**Required action**: Reproduce the entries below exactly, but only from the line containing "The structure is" to the line containing "The elements were", inclusive.

**Supplied data**:
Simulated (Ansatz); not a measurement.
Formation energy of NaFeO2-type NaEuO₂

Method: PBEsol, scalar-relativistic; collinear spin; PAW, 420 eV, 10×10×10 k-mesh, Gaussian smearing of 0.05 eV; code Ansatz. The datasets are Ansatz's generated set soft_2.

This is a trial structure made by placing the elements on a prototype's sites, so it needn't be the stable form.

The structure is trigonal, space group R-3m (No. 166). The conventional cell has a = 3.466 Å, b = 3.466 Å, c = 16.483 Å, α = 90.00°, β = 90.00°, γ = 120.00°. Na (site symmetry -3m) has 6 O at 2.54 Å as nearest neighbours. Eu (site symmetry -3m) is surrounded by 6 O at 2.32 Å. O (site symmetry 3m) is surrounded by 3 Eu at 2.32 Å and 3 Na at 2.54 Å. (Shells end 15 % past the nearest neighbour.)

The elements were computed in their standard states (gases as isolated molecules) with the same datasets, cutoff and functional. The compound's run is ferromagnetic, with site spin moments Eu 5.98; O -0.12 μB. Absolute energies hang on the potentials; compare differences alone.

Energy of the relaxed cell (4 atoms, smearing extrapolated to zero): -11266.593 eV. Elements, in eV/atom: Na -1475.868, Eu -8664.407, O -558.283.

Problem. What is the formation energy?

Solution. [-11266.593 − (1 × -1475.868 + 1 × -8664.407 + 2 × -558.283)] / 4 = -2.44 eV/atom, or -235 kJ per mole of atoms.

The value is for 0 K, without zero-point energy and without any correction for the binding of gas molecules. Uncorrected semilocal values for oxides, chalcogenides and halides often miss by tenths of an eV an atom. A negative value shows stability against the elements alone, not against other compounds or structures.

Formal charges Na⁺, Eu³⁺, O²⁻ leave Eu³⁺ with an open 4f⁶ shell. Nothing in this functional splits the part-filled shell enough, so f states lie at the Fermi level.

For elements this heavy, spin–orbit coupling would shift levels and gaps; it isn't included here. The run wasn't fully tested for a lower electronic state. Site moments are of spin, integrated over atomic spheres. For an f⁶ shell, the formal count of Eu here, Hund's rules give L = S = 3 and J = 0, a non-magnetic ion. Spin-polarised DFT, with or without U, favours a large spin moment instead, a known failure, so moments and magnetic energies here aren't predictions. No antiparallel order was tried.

**Task result**:
The structure is trigonal, space group R-3m (No. 166). The conventional cell has a = 3.466 Å, b = 3.466 Å, c = 16.483 Å, α = 90.00°, β = 90.00°, γ = 120.00°. Na (site symmetry -3m) has 6 O at 2.54 Å as nearest neighbours. Eu (site symmetry -3m) is surrounded by 6 O at 2.32 Å. O (site symmetry 3m) is surrounded by 3 Eu at 2.32 Å and 3 Na at 2.54 Å. (Shells end 15 % past the nearest neighbour.)

The elements were computed in their standard states (gases as isolated molecules) with the same datasets, cutoff and functional. The compound's run is ferromagnetic, with site spin moments Eu 5.98; O -0.12 μB. Absolute energies hang on the potentials; compare differences alone.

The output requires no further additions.